Exercise:
Copy exactly the lines of the material below, starting with the first and including the line that holds "## (1) Starting point".

Raw data:
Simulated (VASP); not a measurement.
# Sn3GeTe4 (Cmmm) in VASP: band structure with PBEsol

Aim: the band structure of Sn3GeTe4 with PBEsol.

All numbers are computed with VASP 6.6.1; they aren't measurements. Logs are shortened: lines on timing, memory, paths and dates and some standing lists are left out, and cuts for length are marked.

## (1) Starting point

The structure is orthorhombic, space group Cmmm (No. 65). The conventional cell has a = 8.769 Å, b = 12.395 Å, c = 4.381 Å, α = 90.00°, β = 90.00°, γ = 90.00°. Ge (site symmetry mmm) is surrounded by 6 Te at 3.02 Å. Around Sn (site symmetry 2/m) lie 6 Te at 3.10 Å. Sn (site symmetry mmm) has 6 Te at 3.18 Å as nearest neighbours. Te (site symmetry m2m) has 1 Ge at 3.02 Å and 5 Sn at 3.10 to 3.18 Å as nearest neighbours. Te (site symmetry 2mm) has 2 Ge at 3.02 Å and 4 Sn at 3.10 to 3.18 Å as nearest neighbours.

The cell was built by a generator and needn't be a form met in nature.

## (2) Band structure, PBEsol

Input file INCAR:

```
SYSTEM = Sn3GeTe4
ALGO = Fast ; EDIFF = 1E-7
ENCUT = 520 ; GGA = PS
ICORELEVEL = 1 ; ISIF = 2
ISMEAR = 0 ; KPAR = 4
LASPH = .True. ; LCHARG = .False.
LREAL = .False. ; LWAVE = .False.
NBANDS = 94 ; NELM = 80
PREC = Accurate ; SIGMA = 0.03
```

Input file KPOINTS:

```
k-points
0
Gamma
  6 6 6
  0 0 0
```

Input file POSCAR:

Reply:
Simulated (VASP); not a measurement.
# Sn3GeTe4 (Cmmm) in VASP: band structure with PBEsol

Aim: the band structure of Sn3GeTe4 with PBEsol.

All numbers are computed with VASP 6.6.1; they aren't measurements. Logs are shortened: lines on timing, memory, paths and dates and some standing lists are left out, and cuts for length are marked.

## (1) Starting point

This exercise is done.